[EXERCISE]:
Your response should match the records line for line.

[EXTRACTED DATA]:
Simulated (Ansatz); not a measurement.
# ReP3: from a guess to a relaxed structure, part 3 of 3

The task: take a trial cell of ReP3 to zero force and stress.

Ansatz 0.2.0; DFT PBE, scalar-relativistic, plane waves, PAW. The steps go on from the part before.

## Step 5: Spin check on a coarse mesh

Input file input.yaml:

[EXERCISE RESULT]:
Simulated (Ansatz); not a measurement.
# ReP3: from a guess to a relaxed structure, part 3 of 3

The task: take a trial cell of ReP3 to zero force and stress.

Ansatz 0.2.0; DFT PBE, scalar-relativistic, plane waves, PAW. The steps go on from the part before.

## Step 5: Spin check on a coarse mesh

Input file input.yaml:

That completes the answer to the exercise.